● **Work order**: Go through the listing below and return every line exactly.

- Opening Delimiter -

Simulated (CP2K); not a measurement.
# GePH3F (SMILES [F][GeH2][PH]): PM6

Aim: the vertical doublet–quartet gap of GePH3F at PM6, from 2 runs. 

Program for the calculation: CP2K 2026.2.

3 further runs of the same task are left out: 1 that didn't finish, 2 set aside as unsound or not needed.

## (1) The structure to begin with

- Closing Delimiter -

● **Written solution**:
Simulated (CP2K); not a measurement.
# GePH3F (SMILES [F][GeH2][PH]): PM6

Aim: the vertical doublet–quartet gap of GePH3F at PM6, from 2 runs. 

Program for the calculation: CP2K 2026.2.

3 further runs of the same task are left out: 1 that didn't finish, 2 set aside as unsound or not needed.

## (1) The structure to begin with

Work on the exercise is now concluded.